Information Start Marker

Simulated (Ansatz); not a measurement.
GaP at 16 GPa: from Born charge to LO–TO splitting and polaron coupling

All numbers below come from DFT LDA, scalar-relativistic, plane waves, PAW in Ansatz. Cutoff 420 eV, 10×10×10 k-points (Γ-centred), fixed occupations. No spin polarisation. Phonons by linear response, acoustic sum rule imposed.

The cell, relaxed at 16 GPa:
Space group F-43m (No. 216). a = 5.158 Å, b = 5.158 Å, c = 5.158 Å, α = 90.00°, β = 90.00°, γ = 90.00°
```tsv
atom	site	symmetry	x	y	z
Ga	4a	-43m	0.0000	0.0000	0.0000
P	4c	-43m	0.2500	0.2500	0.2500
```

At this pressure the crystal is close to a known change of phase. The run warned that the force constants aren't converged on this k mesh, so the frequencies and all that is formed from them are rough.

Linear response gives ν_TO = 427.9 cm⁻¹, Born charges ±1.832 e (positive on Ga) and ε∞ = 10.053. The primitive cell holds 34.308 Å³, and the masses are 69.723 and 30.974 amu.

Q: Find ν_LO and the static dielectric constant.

Information End Marker

# Work instruction
Copy exactly the stretch of data above from the line with "At this pressure" through the line with "Linear response gives", and omit all other lines.

# Problem solution
At this pressure the crystal is close to a known change of phase. The run warned that the force constants aren't converged on this k mesh, so the frequencies and all that is formed from them are rough.

Linear response gives ν_TO = 427.9 cm⁻¹, Born charges ±1.832 e (positive on Ga) and ε∞ = 10.053. The primitive cell holds 34.308 Å³, and the masses are 69.723 and 30.974 amu.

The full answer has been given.